| Entries shown |
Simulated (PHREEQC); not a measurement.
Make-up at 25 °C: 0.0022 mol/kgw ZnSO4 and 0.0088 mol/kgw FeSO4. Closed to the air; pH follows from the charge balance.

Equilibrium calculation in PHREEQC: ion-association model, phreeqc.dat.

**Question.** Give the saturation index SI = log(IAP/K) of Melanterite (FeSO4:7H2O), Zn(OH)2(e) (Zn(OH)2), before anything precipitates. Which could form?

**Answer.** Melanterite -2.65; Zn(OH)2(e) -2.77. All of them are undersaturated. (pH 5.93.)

| Brief |
Please reproduce the lines from the line with "Make-up at 25" to the line with "Equilibrium calculation in", both ends included, exactly as they appear above.

| Answer space |
Make-up at 25 °C: 0.0022 mol/kgw ZnSO4 and 0.0088 mol/kgw FeSO4. Closed to the air; pH follows from the charge balance.

Equilibrium calculation in PHREEQC: ion-association model, phreeqc.dat.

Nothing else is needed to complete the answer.